====================

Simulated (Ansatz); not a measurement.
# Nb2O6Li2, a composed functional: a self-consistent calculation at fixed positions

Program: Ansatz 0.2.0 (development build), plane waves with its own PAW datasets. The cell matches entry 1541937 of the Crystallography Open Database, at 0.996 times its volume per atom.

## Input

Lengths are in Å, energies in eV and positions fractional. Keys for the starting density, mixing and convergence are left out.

====================

A complete, exact copy of the material is required.

Simulated (Ansatz); not a measurement.
# Nb2O6Li2, a composed functional: a self-consistent calculation at fixed positions

Program: Ansatz 0.2.0 (development build), plane waves with its own PAW datasets. The cell matches entry 1541937 of the Crystallography Open Database, at 0.996 times its volume per atom.

## Input

Lengths are in Å, energies in eV and positions fractional. Keys for the starting density, mixing and convergence are left out.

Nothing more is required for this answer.